DATA TO EXAMINE —
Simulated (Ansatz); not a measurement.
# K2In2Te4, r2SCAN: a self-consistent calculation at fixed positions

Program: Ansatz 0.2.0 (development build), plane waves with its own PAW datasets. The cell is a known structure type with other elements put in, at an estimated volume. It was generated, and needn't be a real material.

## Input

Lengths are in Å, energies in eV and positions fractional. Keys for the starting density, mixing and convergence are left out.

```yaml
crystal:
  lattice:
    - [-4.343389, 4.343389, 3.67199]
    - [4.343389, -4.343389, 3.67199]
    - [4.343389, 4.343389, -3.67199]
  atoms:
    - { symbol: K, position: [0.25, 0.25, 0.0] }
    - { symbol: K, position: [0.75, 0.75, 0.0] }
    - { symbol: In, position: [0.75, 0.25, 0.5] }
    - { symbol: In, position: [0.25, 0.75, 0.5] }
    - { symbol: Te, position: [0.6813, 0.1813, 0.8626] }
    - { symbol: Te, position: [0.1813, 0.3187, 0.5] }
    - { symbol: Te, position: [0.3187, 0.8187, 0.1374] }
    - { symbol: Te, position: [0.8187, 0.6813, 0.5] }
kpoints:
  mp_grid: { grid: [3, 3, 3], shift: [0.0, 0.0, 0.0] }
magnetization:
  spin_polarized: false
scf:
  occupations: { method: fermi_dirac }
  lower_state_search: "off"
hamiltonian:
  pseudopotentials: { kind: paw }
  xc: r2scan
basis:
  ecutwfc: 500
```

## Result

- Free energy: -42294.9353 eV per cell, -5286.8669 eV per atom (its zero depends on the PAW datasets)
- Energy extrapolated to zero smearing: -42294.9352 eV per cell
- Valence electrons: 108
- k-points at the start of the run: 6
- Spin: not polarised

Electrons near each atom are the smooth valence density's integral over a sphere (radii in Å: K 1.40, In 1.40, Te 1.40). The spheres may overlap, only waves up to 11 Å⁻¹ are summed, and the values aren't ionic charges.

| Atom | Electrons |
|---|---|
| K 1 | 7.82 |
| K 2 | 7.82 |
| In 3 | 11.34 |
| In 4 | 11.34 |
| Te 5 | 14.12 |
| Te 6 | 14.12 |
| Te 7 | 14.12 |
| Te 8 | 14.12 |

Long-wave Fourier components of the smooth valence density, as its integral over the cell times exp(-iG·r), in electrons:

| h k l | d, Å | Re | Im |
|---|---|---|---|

TASK ITEM —
The lines from the first of the entries through the line holding "Å | Re | Im |" are to be restated word for word, and no others.

RESPONSE —
Simulated (Ansatz); not a measurement.
# K2In2Te4, r2SCAN: a self-consistent calculation at fixed positions

Program: Ansatz 0.2.0 (development build), plane waves with its own PAW datasets. The cell is a known structure type with other elements put in, at an estimated volume. It was generated, and needn't be a real material.

## Input

Lengths are in Å, energies in eV and positions fractional. Keys for the starting density, mixing and convergence are left out.

```yaml
crystal:
  lattice:
    - [-4.343389, 4.343389, 3.67199]
    - [4.343389, -4.343389, 3.67199]
    - [4.343389, 4.343389, -3.67199]
  atoms:
    - { symbol: K, position: [0.25, 0.25, 0.0] }
    - { symbol: K, position: [0.75, 0.75, 0.0] }
    - { symbol: In, position: [0.75, 0.25, 0.5] }
    - { symbol: In, position: [0.25, 0.75, 0.5] }
    - { symbol: Te, position: [0.6813, 0.1813, 0.8626] }
    - { symbol: Te, position: [0.1813, 0.3187, 0.5] }
    - { symbol: Te, position: [0.3187, 0.8187, 0.1374] }
    - { symbol: Te, position: [0.8187, 0.6813, 0.5] }
kpoints:
  mp_grid: { grid: [3, 3, 3], shift: [0.0, 0.0, 0.0] }
magnetization:
  spin_polarized: false
scf:
  occupations: { method: fermi_dirac }
  lower_state_search: "off"
hamiltonian:
  pseudopotentials: { kind: paw }
  xc: r2scan
basis:
  ecutwfc: 500
```

## Result

- Free energy: -42294.9353 eV per cell, -5286.8669 eV per atom (its zero depends on the PAW datasets)
- Energy extrapolated to zero smearing: -42294.9352 eV per cell
- Valence electrons: 108
- k-points at the start of the run: 6
- Spin: not polarised

Electrons near each atom are the smooth valence density's integral over a sphere (radii in Å: K 1.40, In 1.40, Te 1.40). The spheres may overlap, only waves up to 11 Å⁻¹ are summed, and the values aren't ionic charges.

| Atom | Electrons |
|---|---|
| K 1 | 7.82 |
| K 2 | 7.82 |
| In 3 | 11.34 |
| In 4 | 11.34 |
| Te 5 | 14.12 |
| Te 6 | 14.12 |
| Te 7 | 14.12 |
| Te 8 | 14.12 |

Long-wave Fourier components of the smooth valence density, as its integral over the cell times exp(-iG·r), in electrons:

| h k l | d, Å | Re | Im |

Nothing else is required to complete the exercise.